## Dataset excerpts
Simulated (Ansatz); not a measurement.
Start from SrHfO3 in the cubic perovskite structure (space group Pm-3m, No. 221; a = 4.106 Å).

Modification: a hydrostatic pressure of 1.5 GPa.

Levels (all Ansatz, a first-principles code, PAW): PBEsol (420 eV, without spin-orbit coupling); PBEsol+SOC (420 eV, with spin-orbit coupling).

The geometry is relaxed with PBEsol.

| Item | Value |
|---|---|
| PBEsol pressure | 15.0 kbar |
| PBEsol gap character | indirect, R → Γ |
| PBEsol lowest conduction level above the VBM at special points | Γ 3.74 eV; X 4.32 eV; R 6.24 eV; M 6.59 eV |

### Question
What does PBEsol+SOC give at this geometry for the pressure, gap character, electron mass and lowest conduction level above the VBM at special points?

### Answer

## Task item
All the lines above must be output exactly, with none omitted.

## Written reply
Simulated (Ansatz); not a measurement.
Start from SrHfO3 in the cubic perovskite structure (space group Pm-3m, No. 221; a = 4.106 Å).

Modification: a hydrostatic pressure of 1.5 GPa.

Levels (all Ansatz, a first-principles code, PAW): PBEsol (420 eV, without spin-orbit coupling); PBEsol+SOC (420 eV, with spin-orbit coupling).

The geometry is relaxed with PBEsol.

| Item | Value |
|---|---|
| PBEsol pressure | 15.0 kbar |
| PBEsol gap character | indirect, R → Γ |
| PBEsol lowest conduction level above the VBM at special points | Γ 3.74 eV; X 4.32 eV; R 6.24 eV; M 6.59 eV |

### Question
What does PBEsol+SOC give at this geometry for the pressure, gap character, electron mass and lowest conduction level above the VBM at special points?

### Answer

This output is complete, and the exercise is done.